[Task item] Stopping at the line that holds "Potential: optimised norm-conserving", repeat the lines below exactly, starting from the very first and including that final line.

[Information shown]
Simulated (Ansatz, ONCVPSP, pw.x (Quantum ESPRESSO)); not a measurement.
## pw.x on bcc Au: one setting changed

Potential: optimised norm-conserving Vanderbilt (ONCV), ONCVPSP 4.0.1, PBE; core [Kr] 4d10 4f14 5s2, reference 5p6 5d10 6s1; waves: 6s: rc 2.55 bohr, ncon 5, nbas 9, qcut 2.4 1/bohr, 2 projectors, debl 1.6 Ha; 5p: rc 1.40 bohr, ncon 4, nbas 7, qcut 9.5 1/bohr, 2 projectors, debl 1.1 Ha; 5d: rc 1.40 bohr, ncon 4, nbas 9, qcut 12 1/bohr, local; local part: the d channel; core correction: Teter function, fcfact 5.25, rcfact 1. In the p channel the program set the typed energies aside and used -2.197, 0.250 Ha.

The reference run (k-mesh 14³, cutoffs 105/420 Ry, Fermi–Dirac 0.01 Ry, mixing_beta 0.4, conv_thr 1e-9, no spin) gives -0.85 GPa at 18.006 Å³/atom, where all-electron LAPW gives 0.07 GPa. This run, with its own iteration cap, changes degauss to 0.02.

[Your response]
Simulated (Ansatz, ONCVPSP, pw.x (Quantum ESPRESSO)); not a measurement.
## pw.x on bcc Au: one setting changed

Potential: optimised norm-conserving Vanderbilt (ONCV), ONCVPSP 4.0.1, PBE; core [Kr] 4d10 4f14 5s2, reference 5p6 5d10 6s1; waves: 6s: rc 2.55 bohr, ncon 5, nbas 9, qcut 2.4 1/bohr, 2 projectors, debl 1.6 Ha; 5p: rc 1.40 bohr, ncon 4, nbas 7, qcut 9.5 1/bohr, 2 projectors, debl 1.1 Ha; 5d: rc 1.40 bohr, ncon 4, nbas 9, qcut 12 1/bohr, local; local part: the d channel; core correction: Teter function, fcfact 5.25, rcfact 1. In the p channel the program set the typed energies aside and used -2.197, 0.250 Ha.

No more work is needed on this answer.